*Work request*. Once you find the line containing "-0.0202027 | 0.281 |" in the data below, copy it and each following line exactly, up to and including the line containing "Means: x̄ = -0.0042351, ȳ", and nothing else.

*Data for analysis*.
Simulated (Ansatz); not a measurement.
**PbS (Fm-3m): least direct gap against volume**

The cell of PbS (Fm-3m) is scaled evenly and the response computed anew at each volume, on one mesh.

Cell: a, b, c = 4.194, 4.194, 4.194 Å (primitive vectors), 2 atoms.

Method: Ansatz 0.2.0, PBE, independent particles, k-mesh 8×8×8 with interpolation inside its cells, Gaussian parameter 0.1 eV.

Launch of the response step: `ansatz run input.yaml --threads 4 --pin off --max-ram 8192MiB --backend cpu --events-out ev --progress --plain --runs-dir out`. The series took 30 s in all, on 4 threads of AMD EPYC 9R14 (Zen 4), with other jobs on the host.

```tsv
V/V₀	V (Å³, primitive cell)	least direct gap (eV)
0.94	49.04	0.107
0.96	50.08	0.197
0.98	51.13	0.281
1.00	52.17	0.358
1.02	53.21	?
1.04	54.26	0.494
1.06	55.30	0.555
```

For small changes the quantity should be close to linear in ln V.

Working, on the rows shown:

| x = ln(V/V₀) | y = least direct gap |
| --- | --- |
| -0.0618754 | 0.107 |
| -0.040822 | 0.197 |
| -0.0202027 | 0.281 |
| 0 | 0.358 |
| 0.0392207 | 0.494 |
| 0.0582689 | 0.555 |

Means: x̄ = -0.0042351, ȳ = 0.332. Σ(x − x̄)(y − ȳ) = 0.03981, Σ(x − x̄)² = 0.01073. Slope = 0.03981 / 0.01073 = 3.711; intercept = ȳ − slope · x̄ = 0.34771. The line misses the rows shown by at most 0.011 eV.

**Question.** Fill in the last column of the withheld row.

*Response box*.
| -0.0202027 | 0.281 |
| 0 | 0.358 |
| 0.0392207 | 0.494 |
| 0.0582689 | 0.555 |

Means: x̄ = -0.0042351, ȳ = 0.332. Σ(x − x̄)(y − ȳ) = 0.03981, Σ(x − x̄)² = 0.01073. Slope = 0.03981 / 0.01073 = 3.711; intercept = ȳ − slope · x̄ = 0.34771. The line misses the rows shown by at most 0.011 eV.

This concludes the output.